**Assignment:**
The response must contain all of the entries, each one repeated exactly.

■ ■ ■ ■

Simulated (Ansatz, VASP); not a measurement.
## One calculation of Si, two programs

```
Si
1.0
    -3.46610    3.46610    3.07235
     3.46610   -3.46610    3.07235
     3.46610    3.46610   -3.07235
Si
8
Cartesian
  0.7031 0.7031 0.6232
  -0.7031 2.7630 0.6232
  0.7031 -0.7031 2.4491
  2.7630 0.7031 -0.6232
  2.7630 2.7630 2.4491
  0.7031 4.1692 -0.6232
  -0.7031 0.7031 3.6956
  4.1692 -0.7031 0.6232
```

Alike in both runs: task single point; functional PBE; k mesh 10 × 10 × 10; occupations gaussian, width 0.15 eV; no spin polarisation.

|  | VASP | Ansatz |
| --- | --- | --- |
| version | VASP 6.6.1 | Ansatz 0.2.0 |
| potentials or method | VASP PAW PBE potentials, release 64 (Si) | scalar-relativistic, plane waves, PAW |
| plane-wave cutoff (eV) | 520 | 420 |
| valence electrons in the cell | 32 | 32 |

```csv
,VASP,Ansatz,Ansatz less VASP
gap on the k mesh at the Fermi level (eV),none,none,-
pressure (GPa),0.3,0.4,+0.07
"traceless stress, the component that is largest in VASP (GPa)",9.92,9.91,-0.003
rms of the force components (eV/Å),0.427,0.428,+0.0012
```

■ ■ ■ ■

**Problem solution:**
Simulated (Ansatz, VASP); not a measurement.
## One calculation of Si, two programs

```
Si
1.0
    -3.46610    3.46610    3.07235
     3.46610   -3.46610    3.07235
     3.46610    3.46610   -3.07235
Si
8
Cartesian
  0.7031 0.7031 0.6232
  -0.7031 2.7630 0.6232
  0.7031 -0.7031 2.4491
  2.7630 0.7031 -0.6232
  2.7630 2.7630 2.4491
  0.7031 4.1692 -0.6232
  -0.7031 0.7031 3.6956
  4.1692 -0.7031 0.6232
```

Alike in both runs: task single point; functional PBE; k mesh 10 × 10 × 10; occupations gaussian, width 0.15 eV; no spin polarisation.

|  | VASP | Ansatz |
| --- | --- | --- |
| version | VASP 6.6.1 | Ansatz 0.2.0 |
| potentials or method | VASP PAW PBE potentials, release 64 (Si) | scalar-relativistic, plane waves, PAW |
| plane-wave cutoff (eV) | 520 | 420 |
| valence electrons in the cell | 32 | 32 |

```csv
,VASP,Ansatz,Ansatz less VASP
gap on the k mesh at the Fermi level (eV),none,none,-
pressure (GPa),0.3,0.4,+0.07
"traceless stress, the component that is largest in VASP (GPa)",9.92,9.91,-0.003
rms of the force components (eV/Å),0.427,0.428,+0.0012
```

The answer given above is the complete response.